• **Work order**
Repeat exactly each line of the data provided below.

(Provided records Opens)

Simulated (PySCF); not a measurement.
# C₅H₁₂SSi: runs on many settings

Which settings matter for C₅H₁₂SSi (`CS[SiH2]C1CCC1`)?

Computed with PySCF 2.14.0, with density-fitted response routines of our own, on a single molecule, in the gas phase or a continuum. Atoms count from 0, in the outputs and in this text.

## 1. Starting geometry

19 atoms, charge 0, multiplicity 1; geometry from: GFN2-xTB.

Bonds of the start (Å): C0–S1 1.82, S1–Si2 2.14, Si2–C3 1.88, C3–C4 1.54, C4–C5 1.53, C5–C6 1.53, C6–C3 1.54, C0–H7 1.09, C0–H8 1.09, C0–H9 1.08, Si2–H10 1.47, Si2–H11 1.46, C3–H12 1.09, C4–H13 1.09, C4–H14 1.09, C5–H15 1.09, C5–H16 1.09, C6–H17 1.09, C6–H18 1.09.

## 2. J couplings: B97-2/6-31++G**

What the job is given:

(Provided records Closes)

• **Result**
Simulated (PySCF); not a measurement.
# C₅H₁₂SSi: runs on many settings

Which settings matter for C₅H₁₂SSi (`CS[SiH2]C1CCC1`)?

Computed with PySCF 2.14.0, with density-fitted response routines of our own, on a single molecule, in the gas phase or a continuum. Atoms count from 0, in the outputs and in this text.

## 1. Starting geometry

19 atoms, charge 0, multiplicity 1; geometry from: GFN2-xTB.

Bonds of the start (Å): C0–S1 1.82, S1–Si2 2.14, Si2–C3 1.88, C3–C4 1.54, C4–C5 1.53, C5–C6 1.53, C6–C3 1.54, C0–H7 1.09, C0–H8 1.09, C0–H9 1.08, Si2–H10 1.47, Si2–H11 1.46, C3–H12 1.09, C4–H13 1.09, C4–H14 1.09, C5–H15 1.09, C5–H16 1.09, C6–H17 1.09, C6–H18 1.09.

## 2. J couplings: B97-2/6-31++G**

What the job is given:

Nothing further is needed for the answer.